[DATA RECORDS]
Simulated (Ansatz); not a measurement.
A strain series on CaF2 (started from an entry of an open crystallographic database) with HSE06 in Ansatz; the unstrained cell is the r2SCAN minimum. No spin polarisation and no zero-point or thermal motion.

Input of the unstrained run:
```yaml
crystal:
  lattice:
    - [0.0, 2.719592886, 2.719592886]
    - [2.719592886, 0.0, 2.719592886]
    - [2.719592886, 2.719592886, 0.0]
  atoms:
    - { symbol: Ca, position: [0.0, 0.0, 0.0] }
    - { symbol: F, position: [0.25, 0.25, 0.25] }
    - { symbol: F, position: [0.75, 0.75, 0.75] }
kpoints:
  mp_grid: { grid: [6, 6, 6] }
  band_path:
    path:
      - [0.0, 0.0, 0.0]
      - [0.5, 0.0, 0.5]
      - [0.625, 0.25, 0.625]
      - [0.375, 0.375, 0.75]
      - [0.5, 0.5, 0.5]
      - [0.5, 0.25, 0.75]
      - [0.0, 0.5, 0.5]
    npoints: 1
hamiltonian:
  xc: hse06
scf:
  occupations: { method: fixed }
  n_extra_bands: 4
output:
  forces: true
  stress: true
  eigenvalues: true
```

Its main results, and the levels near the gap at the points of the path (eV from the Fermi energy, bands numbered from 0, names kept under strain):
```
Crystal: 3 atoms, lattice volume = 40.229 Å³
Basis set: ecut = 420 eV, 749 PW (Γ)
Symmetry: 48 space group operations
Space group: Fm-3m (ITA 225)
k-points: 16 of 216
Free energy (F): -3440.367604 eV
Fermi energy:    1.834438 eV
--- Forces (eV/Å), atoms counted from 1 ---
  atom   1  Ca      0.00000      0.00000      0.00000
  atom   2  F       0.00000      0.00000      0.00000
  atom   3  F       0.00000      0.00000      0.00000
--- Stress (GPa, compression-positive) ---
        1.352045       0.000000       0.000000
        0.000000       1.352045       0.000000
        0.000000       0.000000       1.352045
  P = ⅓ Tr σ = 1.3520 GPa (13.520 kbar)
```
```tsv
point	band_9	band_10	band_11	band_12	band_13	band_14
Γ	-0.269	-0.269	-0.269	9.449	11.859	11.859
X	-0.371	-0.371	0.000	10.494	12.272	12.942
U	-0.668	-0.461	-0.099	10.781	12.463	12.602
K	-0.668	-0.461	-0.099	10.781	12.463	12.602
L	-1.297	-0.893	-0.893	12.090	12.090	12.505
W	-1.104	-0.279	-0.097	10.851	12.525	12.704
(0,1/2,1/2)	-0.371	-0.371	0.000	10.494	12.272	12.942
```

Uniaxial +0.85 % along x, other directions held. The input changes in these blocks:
[/DATA RECORDS]

At the first line of the material above, start reproducing each line exactly, and end with the line that holds "A strain series", adding nothing.

▸ RESULT
Simulated (Ansatz); not a measurement.
A strain series on CaF2 (started from an entry of an open crystallographic database) with HSE06 in Ansatz; the unstrained cell is the r2SCAN minimum. No spin polarisation and no zero-point or thermal motion.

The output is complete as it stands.